Exactly retype the lines of the material from its first line to the line with "Level of theory: PBEsol", including both.

※

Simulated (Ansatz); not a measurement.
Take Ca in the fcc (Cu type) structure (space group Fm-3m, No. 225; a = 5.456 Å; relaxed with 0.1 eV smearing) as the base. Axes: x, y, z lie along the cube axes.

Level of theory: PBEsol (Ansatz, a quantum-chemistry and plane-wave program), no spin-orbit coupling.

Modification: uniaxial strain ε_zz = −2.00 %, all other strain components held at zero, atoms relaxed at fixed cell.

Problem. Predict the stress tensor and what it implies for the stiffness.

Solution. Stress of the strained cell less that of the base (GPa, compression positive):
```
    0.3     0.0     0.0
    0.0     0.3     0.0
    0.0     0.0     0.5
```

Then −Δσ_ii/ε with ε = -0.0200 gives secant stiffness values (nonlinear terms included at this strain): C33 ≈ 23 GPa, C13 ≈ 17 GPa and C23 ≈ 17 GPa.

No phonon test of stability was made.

※

» ANSWER SECTION
Simulated (Ansatz); not a measurement.
Take Ca in the fcc (Cu type) structure (space group Fm-3m, No. 225; a = 5.456 Å; relaxed with 0.1 eV smearing) as the base. Axes: x, y, z lie along the cube axes.

Level of theory: PBEsol (Ansatz, a quantum-chemistry and plane-wave program), no spin-orbit coupling.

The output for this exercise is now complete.